== Segment start ==

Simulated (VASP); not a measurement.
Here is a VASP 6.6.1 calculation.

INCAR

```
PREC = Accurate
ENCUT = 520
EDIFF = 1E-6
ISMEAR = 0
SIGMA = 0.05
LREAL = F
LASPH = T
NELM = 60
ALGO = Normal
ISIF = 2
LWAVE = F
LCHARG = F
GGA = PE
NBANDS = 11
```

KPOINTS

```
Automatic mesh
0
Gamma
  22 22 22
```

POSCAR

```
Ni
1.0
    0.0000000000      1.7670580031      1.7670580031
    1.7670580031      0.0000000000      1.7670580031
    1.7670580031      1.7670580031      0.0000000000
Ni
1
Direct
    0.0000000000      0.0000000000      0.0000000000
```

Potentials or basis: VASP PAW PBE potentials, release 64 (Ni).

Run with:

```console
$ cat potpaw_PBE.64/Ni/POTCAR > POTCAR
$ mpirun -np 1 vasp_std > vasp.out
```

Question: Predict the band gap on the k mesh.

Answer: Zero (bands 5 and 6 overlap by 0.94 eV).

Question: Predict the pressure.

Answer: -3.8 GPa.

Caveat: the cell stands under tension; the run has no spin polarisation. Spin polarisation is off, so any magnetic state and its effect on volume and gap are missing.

== Segment end ==

■ **ASSIGNMENT**: Exactly as they stand above, write out the entries.

■ **ANSWER AREA**:
Simulated (VASP); not a measurement.
Here is a VASP 6.6.1 calculation.

INCAR

```
PREC = Accurate
ENCUT = 520
EDIFF = 1E-6
ISMEAR = 0
SIGMA = 0.05
LREAL = F
LASPH = T
NELM = 60
ALGO = Normal
ISIF = 2
LWAVE = F
LCHARG = F
GGA = PE
NBANDS = 11
```

KPOINTS

```
Automatic mesh
0
Gamma
  22 22 22
```

POSCAR

```
Ni
1.0
    0.0000000000      1.7670580031      1.7670580031
    1.7670580031      0.0000000000      1.7670580031
    1.7670580031      1.7670580031      0.0000000000
Ni
1
Direct
    0.0000000000      0.0000000000      0.0000000000
```

Potentials or basis: VASP PAW PBE potentials, release 64 (Ni).

Run with:

```console
$ cat potpaw_PBE.64/Ni/POTCAR > POTCAR
$ mpirun -np 1 vasp_std > vasp.out
```

Question: Predict the band gap on the k mesh.

Answer: Zero (bands 5 and 6 overlap by 0.94 eV).

Question: Predict the pressure.

Answer: -3.8 GPa.

Caveat: the cell stands under tension; the run has no spin polarisation. Spin polarisation is off, so any magnetic state and its effect on volume and gap are missing.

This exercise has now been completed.